(REQUIREMENT): Take the data below and extract the lines from the one with "1.4795 | 10.8 |" to the one with "1.4757 | 21.7 |", inclusive, exactly as written.

(SOURCE MATERIAL):
━━━━━━

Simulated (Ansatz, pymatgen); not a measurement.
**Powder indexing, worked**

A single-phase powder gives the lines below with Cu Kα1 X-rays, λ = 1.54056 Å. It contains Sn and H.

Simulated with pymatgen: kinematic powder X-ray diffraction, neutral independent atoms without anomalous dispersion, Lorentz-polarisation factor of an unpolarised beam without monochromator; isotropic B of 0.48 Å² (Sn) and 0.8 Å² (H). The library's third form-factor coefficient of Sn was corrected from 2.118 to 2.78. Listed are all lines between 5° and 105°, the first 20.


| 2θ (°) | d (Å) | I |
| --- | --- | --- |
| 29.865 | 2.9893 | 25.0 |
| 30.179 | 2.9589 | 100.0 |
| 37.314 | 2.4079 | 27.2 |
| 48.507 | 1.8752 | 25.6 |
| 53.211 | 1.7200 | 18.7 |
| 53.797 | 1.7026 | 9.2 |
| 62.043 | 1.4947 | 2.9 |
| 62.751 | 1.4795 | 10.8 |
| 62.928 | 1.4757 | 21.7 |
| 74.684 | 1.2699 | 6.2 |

━━━━━━

(ANSWER BOX):
| 62.751 | 1.4795 | 10.8 |
| 62.928 | 1.4757 | 21.7 |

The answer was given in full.